» Assignment: Below this line is a set of entries; quote exactly the lines from the line that contains "Calculated with Ansatz" to the line that contains "The cell holds", both lines included.

» Supplied data:
□ □ □ □ □ □ □
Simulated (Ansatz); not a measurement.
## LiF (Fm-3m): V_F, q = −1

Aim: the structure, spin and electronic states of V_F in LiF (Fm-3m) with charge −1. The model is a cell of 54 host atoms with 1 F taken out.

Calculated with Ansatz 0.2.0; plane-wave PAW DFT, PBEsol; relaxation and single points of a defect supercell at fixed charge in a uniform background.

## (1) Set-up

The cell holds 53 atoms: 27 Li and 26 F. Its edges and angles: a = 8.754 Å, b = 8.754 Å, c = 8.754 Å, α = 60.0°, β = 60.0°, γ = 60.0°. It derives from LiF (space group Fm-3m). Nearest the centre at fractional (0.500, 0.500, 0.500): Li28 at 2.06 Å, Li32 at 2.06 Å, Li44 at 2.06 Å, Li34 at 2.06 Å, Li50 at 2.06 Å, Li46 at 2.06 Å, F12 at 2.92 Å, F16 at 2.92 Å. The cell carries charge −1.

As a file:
□ □ □ □ □ □ □

» Answer box:
Calculated with Ansatz 0.2.0; plane-wave PAW DFT, PBEsol; relaxation and single points of a defect supercell at fixed charge in a uniform background.

## (1) Set-up

The cell holds 53 atoms: 27 Li and 26 F. Its edges and angles: a = 8.754 Å, b = 8.754 Å, c = 8.754 Å, α = 60.0°, β = 60.0°, γ = 60.0°. It derives from LiF (space group Fm-3m). Nearest the centre at fractional (0.500, 0.500, 0.500): Li28 at 2.06 Å, Li32 at 2.06 Å, Li44 at 2.06 Å, Li34 at 2.06 Å, Li50 at 2.06 Å, Li46 at 2.06 Å, F12 at 2.92 Å, F16 at 2.92 Å. The cell carries charge −1.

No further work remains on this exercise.